Records supplied:
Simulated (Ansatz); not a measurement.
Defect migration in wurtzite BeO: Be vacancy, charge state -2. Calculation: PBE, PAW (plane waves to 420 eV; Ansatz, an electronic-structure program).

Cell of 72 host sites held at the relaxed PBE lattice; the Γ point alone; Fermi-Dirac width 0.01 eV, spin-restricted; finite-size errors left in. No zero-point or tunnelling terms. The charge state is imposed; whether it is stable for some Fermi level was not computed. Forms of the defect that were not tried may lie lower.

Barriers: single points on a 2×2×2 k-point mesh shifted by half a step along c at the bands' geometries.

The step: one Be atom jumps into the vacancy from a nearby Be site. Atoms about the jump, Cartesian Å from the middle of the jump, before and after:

Action item:
Restate the records above verbatim up to and including the line containing "Defect migration in".

Response area:
Simulated (Ansatz); not a measurement.
Defect migration in wurtzite BeO: Be vacancy, charge state -2. Calculation: PBE, PAW (plane waves to 420 eV; Ansatz, an electronic-structure program).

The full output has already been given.